▶ _ACTIVITY_
Would you write out the whole listing below exactly as given?

────

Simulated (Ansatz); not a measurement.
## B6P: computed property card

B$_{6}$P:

────

▶ _RESULT_
Simulated (Ansatz); not a measurement.
## B6P: computed property card

B$_{6}$P:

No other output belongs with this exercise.